# DATA SECTION

'''

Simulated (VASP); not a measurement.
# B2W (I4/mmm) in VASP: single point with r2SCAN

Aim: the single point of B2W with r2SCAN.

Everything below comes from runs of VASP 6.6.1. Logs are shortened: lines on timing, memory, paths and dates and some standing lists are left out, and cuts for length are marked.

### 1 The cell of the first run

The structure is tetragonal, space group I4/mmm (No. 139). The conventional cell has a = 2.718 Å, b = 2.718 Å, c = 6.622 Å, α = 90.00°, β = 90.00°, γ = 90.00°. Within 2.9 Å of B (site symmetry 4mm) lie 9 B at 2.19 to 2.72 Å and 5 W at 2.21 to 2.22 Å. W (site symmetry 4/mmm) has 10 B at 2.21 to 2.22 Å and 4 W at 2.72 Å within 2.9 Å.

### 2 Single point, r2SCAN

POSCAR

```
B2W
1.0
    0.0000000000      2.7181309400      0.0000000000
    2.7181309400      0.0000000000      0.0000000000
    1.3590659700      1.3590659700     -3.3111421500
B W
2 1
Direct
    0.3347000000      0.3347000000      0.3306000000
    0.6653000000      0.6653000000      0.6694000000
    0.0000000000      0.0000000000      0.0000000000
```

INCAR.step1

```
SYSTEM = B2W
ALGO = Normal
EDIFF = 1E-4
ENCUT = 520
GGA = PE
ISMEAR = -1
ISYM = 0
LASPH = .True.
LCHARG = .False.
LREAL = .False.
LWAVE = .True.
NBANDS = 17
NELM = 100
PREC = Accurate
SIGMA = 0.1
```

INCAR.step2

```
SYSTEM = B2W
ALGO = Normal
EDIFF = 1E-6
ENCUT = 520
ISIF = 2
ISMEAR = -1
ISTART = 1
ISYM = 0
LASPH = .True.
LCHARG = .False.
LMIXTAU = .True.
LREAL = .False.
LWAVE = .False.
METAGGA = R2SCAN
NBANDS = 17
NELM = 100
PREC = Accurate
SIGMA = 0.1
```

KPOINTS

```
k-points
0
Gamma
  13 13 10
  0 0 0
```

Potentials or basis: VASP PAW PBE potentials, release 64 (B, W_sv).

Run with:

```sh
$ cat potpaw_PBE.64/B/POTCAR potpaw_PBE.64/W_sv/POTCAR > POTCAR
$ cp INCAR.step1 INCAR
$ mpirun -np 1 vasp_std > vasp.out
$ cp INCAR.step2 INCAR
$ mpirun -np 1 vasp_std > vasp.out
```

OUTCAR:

'''

# BRIEF
Exactly those lines that run from the start of the listing to the line containing "### 1 The cell of the first run" should be output, and no others.

# RESPONSE
Simulated (VASP); not a measurement.
# B2W (I4/mmm) in VASP: single point with r2SCAN

Aim: the single point of B2W with r2SCAN.

Everything below comes from runs of VASP 6.6.1. Logs are shortened: lines on timing, memory, paths and dates and some standing lists are left out, and cuts for length are marked.

### 1 The cell of the first run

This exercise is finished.